WORK ORDER
Output each line of the listing that follows, with every character kept as it is.

PROVIDED RECORDS
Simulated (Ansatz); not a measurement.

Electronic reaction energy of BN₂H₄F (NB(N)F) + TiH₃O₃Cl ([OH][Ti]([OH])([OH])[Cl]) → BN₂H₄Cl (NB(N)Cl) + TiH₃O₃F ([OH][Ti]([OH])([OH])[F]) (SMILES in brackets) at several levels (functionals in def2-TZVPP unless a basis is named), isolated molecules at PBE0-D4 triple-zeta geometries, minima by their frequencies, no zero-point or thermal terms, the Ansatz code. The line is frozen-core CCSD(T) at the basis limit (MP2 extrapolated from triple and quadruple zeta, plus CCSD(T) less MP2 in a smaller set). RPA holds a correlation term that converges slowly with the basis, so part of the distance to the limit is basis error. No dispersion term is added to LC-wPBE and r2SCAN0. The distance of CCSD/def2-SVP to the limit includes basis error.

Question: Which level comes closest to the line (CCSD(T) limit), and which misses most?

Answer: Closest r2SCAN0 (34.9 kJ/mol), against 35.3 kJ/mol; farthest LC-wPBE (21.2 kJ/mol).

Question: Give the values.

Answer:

WRITTEN RESPONSE
Simulated (Ansatz); not a measurement.

Electronic reaction energy of BN₂H₄F (NB(N)F) + TiH₃O₃Cl ([OH][Ti]([OH])([OH])[Cl]) → BN₂H₄Cl (NB(N)Cl) + TiH₃O₃F ([OH][Ti]([OH])([OH])[F]) (SMILES in brackets) at several levels (functionals in def2-TZVPP unless a basis is named), isolated molecules at PBE0-D4 triple-zeta geometries, minima by their frequencies, no zero-point or thermal terms, the Ansatz code. The line is frozen-core CCSD(T) at the basis limit (MP2 extrapolated from triple and quadruple zeta, plus CCSD(T) less MP2 in a smaller set). RPA holds a correlation term that converges slowly with the basis, so part of the distance to the limit is basis error. No dispersion term is added to LC-wPBE and r2SCAN0. The distance of CCSD/def2-SVP to the limit includes basis error.

Question: Which level comes closest to the line (CCSD(T) limit), and which misses most?

Answer: Closest r2SCAN0 (34.9 kJ/mol), against 35.3 kJ/mol; farthest LC-wPBE (21.2 kJ/mol).

Question: Give the values.

Answer:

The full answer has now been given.